BEGIN Entries supplied
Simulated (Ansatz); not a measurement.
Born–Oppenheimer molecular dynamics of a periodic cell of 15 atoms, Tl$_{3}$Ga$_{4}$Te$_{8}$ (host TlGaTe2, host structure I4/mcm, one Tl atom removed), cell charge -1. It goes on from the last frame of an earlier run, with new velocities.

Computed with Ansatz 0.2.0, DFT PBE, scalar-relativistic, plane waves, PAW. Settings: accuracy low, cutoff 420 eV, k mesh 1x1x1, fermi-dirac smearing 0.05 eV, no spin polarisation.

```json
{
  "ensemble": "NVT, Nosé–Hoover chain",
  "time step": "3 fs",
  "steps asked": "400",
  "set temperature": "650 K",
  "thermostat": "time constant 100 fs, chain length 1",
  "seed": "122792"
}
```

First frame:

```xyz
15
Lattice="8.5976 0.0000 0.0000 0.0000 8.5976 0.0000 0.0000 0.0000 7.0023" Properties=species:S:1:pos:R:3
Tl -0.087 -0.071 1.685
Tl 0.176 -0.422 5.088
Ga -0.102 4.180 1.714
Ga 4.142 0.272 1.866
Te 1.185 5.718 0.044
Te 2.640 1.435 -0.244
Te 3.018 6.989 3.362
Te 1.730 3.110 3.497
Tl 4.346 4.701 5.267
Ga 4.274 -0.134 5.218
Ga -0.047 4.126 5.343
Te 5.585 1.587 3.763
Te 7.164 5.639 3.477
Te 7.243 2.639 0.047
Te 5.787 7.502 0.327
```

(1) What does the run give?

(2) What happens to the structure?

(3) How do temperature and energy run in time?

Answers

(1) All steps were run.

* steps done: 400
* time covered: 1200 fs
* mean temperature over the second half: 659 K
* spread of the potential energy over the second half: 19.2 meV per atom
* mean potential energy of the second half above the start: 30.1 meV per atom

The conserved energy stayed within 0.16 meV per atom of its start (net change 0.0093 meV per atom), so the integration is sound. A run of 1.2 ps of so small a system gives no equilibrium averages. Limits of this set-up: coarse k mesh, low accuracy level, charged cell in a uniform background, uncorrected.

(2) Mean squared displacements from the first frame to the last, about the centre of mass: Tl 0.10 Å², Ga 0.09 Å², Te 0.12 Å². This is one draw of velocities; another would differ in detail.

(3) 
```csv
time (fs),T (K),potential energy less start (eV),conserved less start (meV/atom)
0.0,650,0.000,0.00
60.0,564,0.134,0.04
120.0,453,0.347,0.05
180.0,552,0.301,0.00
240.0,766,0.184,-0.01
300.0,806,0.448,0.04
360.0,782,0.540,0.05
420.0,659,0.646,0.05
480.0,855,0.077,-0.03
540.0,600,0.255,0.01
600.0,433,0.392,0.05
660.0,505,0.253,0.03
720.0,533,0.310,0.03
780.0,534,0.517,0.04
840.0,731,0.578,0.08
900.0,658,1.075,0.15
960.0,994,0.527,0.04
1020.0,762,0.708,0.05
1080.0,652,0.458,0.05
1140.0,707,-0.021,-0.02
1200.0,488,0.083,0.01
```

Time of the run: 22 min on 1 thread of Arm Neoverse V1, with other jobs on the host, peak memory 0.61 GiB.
END Entries supplied

Brief: From the first line of the data above through the line containing "30.1 meV per atom", repeat each line exactly, and add nothing.

Response box:
Simulated (Ansatz); not a measurement.
Born–Oppenheimer molecular dynamics of a periodic cell of 15 atoms, Tl$_{3}$Ga$_{4}$Te$_{8}$ (host TlGaTe2, host structure I4/mcm, one Tl atom removed), cell charge -1. It goes on from the last frame of an earlier run, with new velocities.

Computed with Ansatz 0.2.0, DFT PBE, scalar-relativistic, plane waves, PAW. Settings: accuracy low, cutoff 420 eV, k mesh 1x1x1, fermi-dirac smearing 0.05 eV, no spin polarisation.

```json
{
  "ensemble": "NVT, Nosé–Hoover chain",
  "time step": "3 fs",
  "steps asked": "400",
  "set temperature": "650 K",
  "thermostat": "time constant 100 fs, chain length 1",
  "seed": "122792"
}
```

First frame:

```xyz
15
Lattice="8.5976 0.0000 0.0000 0.0000 8.5976 0.0000 0.0000 0.0000 7.0023" Properties=species:S:1:pos:R:3
Tl -0.087 -0.071 1.685
Tl 0.176 -0.422 5.088
Ga -0.102 4.180 1.714
Ga 4.142 0.272 1.866
Te 1.185 5.718 0.044
Te 2.640 1.435 -0.244
Te 3.018 6.989 3.362
Te 1.730 3.110 3.497
Tl 4.346 4.701 5.267
Ga 4.274 -0.134 5.218
Ga -0.047 4.126 5.343
Te 5.585 1.587 3.763
Te 7.164 5.639 3.477
Te 7.243 2.639 0.047
Te 5.787 7.502 0.327
```

(1) What does the run give?

(2) What happens to the structure?

(3) How do temperature and energy run in time?

Answers

(1) All steps were run.

* steps done: 400
* time covered: 1200 fs
* mean temperature over the second half: 659 K
* spread of the potential energy over the second half: 19.2 meV per atom
* mean potential energy of the second half above the start: 30.1 meV per atom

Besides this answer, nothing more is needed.